**EXERCISE**
From the entries below, transcribe exactly the lines between the line holding "Program: VASP 6.6.1." and the line holding "## (1) The cell of the first run", inclusive; skip all other lines.

**ENTRIES SHOWN**
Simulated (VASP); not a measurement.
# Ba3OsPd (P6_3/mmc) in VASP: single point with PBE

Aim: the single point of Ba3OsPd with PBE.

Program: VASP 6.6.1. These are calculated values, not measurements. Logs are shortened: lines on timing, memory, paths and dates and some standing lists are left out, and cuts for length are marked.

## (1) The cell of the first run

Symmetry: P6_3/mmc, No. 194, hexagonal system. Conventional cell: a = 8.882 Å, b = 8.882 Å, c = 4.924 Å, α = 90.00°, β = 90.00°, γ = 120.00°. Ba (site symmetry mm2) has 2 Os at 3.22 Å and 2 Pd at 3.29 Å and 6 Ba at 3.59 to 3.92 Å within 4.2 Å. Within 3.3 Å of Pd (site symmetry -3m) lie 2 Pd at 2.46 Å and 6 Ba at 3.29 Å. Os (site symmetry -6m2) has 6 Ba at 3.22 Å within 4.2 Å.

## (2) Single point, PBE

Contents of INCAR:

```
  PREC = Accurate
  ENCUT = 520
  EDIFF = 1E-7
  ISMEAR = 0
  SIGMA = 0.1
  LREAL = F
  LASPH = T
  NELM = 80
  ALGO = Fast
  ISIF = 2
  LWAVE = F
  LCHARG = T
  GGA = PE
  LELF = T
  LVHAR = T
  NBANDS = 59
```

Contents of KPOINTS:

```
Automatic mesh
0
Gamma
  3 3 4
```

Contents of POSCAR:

**EXERCISE RESPONSE**
Program: VASP 6.6.1. These are calculated values, not measurements. Logs are shortened: lines on timing, memory, paths and dates and some standing lists are left out, and cuts for length are marked.

## (1) The cell of the first run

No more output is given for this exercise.